>>

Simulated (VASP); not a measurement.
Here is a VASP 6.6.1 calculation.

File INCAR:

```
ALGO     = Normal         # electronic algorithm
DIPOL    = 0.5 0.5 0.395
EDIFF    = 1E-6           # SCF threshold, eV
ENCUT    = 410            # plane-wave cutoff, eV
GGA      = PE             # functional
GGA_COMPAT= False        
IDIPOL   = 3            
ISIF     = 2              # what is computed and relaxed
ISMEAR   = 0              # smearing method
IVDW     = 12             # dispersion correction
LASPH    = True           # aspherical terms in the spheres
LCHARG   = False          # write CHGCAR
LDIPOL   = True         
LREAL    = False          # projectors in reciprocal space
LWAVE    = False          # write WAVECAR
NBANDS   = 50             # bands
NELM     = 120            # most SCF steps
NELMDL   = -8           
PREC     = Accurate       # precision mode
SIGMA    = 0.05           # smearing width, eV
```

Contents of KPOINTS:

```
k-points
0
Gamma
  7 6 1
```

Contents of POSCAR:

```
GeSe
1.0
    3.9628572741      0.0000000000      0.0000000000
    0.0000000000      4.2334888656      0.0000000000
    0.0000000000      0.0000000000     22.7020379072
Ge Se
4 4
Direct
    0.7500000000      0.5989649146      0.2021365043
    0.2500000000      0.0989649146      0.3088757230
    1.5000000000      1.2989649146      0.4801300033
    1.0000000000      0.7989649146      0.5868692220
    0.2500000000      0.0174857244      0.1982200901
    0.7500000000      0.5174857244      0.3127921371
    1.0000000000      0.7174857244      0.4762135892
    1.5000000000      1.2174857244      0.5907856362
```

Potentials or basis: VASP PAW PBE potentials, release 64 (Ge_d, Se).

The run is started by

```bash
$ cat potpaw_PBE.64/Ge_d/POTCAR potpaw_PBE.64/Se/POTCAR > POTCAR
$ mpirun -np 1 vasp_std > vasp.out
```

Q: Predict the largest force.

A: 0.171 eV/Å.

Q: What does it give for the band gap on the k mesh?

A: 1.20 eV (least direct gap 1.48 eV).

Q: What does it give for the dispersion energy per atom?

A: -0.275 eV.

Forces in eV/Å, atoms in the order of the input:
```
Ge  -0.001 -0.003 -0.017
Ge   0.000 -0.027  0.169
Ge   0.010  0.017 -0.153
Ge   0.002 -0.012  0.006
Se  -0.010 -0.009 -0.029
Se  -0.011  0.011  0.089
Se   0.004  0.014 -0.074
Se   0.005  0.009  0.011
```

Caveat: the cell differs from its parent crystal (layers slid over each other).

<<

Requirement -
Reproduce exactly, please, only the lines from the start of the data above to the line that contains "Q: What does it give for the band", with both ends kept.

Result -
Simulated (VASP); not a measurement.
Here is a VASP 6.6.1 calculation.

File INCAR:

```
ALGO     = Normal         # electronic algorithm
DIPOL    = 0.5 0.5 0.395
EDIFF    = 1E-6           # SCF threshold, eV
ENCUT    = 410            # plane-wave cutoff, eV
GGA      = PE             # functional
GGA_COMPAT= False        
IDIPOL   = 3            
ISIF     = 2              # what is computed and relaxed
ISMEAR   = 0              # smearing method
IVDW     = 12             # dispersion correction
LASPH    = True           # aspherical terms in the spheres
LCHARG   = False          # write CHGCAR
LDIPOL   = True         
LREAL    = False          # projectors in reciprocal space
LWAVE    = False          # write WAVECAR
NBANDS   = 50             # bands
NELM     = 120            # most SCF steps
NELMDL   = -8           
PREC     = Accurate       # precision mode
SIGMA    = 0.05           # smearing width, eV
```

Contents of KPOINTS:

```
k-points
0
Gamma
  7 6 1
```

Contents of POSCAR:

```
GeSe
1.0
    3.9628572741      0.0000000000      0.0000000000
    0.0000000000      4.2334888656      0.0000000000
    0.0000000000      0.0000000000     22.7020379072
Ge Se
4 4
Direct
    0.7500000000      0.5989649146      0.2021365043
    0.2500000000      0.0989649146      0.3088757230
    1.5000000000      1.2989649146      0.4801300033
    1.0000000000      0.7989649146      0.5868692220
    0.2500000000      0.0174857244      0.1982200901
    0.7500000000      0.5174857244      0.3127921371
    1.0000000000      0.7174857244      0.4762135892
    1.5000000000      1.2174857244      0.5907856362
```

Potentials or basis: VASP PAW PBE potentials, release 64 (Ge_d, Se).

The run is started by

```bash
$ cat potpaw_PBE.64/Ge_d/POTCAR potpaw_PBE.64/Se/POTCAR > POTCAR
$ mpirun -np 1 vasp_std > vasp.out
```

Q: Predict the largest force.

A: 0.171 eV/Å.

Q: What does it give for the band gap on the k mesh?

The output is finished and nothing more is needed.